§ **Information supplied**:

>>>

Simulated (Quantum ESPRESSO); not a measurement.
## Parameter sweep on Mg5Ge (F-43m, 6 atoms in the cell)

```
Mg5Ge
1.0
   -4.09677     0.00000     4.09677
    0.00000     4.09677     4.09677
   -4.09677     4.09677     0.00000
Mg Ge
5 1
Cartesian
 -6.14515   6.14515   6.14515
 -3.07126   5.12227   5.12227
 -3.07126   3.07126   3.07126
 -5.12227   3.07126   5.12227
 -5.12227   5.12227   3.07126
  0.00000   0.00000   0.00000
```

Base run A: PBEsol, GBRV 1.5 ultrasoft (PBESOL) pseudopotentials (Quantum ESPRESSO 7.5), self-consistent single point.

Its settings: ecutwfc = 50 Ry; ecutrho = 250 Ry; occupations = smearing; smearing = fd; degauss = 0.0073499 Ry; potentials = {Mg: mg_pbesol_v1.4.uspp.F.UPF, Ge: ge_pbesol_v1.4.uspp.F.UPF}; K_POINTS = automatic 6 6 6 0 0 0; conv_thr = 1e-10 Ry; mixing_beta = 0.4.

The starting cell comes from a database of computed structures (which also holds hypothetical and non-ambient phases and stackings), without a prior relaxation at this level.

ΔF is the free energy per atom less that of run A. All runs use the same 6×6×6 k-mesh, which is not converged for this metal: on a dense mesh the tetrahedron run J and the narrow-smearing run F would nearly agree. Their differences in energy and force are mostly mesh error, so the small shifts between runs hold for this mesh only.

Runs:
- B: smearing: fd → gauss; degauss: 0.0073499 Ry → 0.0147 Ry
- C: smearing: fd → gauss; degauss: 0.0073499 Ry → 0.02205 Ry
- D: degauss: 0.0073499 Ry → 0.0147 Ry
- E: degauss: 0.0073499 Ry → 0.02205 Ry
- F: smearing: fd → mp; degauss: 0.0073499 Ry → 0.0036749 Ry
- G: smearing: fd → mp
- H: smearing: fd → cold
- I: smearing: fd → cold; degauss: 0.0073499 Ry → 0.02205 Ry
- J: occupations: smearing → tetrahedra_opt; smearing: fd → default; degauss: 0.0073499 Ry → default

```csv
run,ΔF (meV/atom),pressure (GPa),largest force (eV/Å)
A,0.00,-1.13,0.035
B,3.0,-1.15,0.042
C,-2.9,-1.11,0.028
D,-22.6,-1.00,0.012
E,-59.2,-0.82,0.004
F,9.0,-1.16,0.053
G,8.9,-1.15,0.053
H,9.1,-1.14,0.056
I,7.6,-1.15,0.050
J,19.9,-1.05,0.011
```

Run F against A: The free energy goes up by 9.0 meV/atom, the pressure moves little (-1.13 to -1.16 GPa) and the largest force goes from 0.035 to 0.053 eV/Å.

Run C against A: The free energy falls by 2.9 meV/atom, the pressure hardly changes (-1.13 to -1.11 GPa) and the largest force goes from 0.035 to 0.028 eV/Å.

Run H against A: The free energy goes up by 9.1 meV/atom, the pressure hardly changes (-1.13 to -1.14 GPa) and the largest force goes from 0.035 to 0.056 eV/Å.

<<<

§ **Requirement**: Taking the lines above, repeat exactly those from the line that contains "- B: smearing: fd" through the line that contains "Run F against", and both of those lines as well. Include nothing else.

§ **Answer space**:
- B: smearing: fd → gauss; degauss: 0.0073499 Ry → 0.0147 Ry
- C: smearing: fd → gauss; degauss: 0.0073499 Ry → 0.02205 Ry
- D: degauss: 0.0073499 Ry → 0.0147 Ry
- E: degauss: 0.0073499 Ry → 0.02205 Ry
- F: smearing: fd → mp; degauss: 0.0073499 Ry → 0.0036749 Ry
- G: smearing: fd → mp
- H: smearing: fd → cold
- I: smearing: fd → cold; degauss: 0.0073499 Ry → 0.02205 Ry
- J: occupations: smearing → tetrahedra_opt; smearing: fd → default; degauss: 0.0073499 Ry → default

```csv
run,ΔF (meV/atom),pressure (GPa),largest force (eV/Å)
A,0.00,-1.13,0.035
B,3.0,-1.15,0.042
C,-2.9,-1.11,0.028
D,-22.6,-1.00,0.012
E,-59.2,-0.82,0.004
F,9.0,-1.16,0.053
G,8.9,-1.15,0.053
H,9.1,-1.14,0.056
I,7.6,-1.15,0.050
J,19.9,-1.05,0.011
```

Run F against A: The free energy goes up by 9.0 meV/atom, the pressure moves little (-1.13 to -1.16 GPa) and the largest force goes from 0.035 to 0.053 eV/Å.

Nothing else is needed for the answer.